This exercise calls for the records to be repeated in full, exactly as written.

▬▬▬▬▬▬

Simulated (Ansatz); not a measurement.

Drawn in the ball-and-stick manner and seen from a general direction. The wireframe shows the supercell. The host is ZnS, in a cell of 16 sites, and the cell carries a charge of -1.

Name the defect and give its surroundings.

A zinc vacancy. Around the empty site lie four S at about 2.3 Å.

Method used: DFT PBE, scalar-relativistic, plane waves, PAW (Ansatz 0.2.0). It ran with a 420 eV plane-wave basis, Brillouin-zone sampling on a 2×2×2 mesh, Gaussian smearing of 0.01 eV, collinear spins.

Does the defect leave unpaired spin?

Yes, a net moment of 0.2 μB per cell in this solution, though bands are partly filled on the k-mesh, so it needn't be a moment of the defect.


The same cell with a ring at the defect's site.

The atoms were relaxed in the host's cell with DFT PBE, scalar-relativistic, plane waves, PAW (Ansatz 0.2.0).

▬▬▬▬▬▬

◆ **RESPONSE BOX**:
Simulated (Ansatz); not a measurement.

Drawn in the ball-and-stick manner and seen from a general direction. The wireframe shows the supercell. The host is ZnS, in a cell of 16 sites, and the cell carries a charge of -1.

Name the defect and give its surroundings.

A zinc vacancy. Around the empty site lie four S at about 2.3 Å.

Method used: DFT PBE, scalar-relativistic, plane waves, PAW (Ansatz 0.2.0). It ran with a 420 eV plane-wave basis, Brillouin-zone sampling on a 2×2×2 mesh, Gaussian smearing of 0.01 eV, collinear spins.

Does the defect leave unpaired spin?

Yes, a net moment of 0.2 μB per cell in this solution, though bands are partly filled on the k-mesh, so it needn't be a moment of the defect.


The same cell with a ring at the defect's site.

The atoms were relaxed in the host's cell with DFT PBE, scalar-relativistic, plane waves, PAW (Ansatz 0.2.0).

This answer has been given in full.